▶ [Work order]:
Below are several records. Retype exactly those lines running from the one with "Problem. What belongs in the gaps?" through the one with "made under PBE.", end lines included, and no others.

————————

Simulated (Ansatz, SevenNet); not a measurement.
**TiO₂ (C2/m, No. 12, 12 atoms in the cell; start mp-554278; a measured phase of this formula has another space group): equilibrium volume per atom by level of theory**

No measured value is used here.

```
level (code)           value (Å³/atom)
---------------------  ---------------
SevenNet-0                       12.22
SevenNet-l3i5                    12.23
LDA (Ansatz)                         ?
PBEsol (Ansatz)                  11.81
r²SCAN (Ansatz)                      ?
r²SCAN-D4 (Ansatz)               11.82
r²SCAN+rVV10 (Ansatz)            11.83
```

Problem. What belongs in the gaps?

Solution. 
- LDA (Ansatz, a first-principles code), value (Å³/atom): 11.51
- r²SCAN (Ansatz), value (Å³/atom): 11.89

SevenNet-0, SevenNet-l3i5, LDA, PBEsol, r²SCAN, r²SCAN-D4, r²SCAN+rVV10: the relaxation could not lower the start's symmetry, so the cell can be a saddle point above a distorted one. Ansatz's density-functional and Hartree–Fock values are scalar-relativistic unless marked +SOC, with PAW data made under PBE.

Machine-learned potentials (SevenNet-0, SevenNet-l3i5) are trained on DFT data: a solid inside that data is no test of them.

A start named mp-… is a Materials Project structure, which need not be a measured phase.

————————

▶ [Answer box]:
Problem. What belongs in the gaps?

Solution. 
- LDA (Ansatz, a first-principles code), value (Å³/atom): 11.51
- r²SCAN (Ansatz), value (Å³/atom): 11.89

SevenNet-0, SevenNet-l3i5, LDA, PBEsol, r²SCAN, r²SCAN-D4, r²SCAN+rVV10: the relaxation could not lower the start's symmetry, so the cell can be a saddle point above a distorted one. Ansatz's density-functional and Hartree–Fock values are scalar-relativistic unless marked +SOC, with PAW data made under PBE.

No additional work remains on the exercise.